■ **Data under study**
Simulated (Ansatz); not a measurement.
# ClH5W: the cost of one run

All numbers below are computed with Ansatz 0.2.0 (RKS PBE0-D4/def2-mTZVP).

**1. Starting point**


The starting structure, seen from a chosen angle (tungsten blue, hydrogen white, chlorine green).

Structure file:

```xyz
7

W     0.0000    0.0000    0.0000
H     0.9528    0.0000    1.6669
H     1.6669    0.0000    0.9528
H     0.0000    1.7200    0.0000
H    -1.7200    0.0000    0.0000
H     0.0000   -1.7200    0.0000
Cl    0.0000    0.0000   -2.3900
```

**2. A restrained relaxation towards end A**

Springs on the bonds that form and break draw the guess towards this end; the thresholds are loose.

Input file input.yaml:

■ **Work task**
Print out all the entries above exactly.

■ **Reply**
Simulated (Ansatz); not a measurement.
# ClH5W: the cost of one run

All numbers below are computed with Ansatz 0.2.0 (RKS PBE0-D4/def2-mTZVP).

**1. Starting point**


The starting structure, seen from a chosen angle (tungsten blue, hydrogen white, chlorine green).

Structure file:

```xyz
7

W     0.0000    0.0000    0.0000
H     0.9528    0.0000    1.6669
H     1.6669    0.0000    0.9528
H     0.0000    1.7200    0.0000
H    -1.7200    0.0000    0.0000
H     0.0000   -1.7200    0.0000
Cl    0.0000    0.0000   -2.3900
```

**2. A restrained relaxation towards end A**

Springs on the bonds that form and break draw the guess towards this end; the thresholds are loose.

Input file input.yaml:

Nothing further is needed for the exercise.